#### Material supplied:
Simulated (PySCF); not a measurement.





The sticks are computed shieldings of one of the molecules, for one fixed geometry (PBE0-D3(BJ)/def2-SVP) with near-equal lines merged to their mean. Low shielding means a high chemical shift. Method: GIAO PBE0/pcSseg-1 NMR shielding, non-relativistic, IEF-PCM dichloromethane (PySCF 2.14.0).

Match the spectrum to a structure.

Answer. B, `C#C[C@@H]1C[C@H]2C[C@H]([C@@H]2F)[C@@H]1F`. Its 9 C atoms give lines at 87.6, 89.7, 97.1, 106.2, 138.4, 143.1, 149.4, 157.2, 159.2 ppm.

#### Assignment:
Word for word, reproduce the listing from its first line through the line that has "Match the spectrum to a structure." in it, and go no further.

#### Answer box:
Simulated (PySCF); not a measurement.





The sticks are computed shieldings of one of the molecules, for one fixed geometry (PBE0-D3(BJ)/def2-SVP) with near-equal lines merged to their mean. Low shielding means a high chemical shift. Method: GIAO PBE0/pcSseg-1 NMR shielding, non-relativistic, IEF-PCM dichloromethane (PySCF 2.14.0).

Match the spectrum to a structure.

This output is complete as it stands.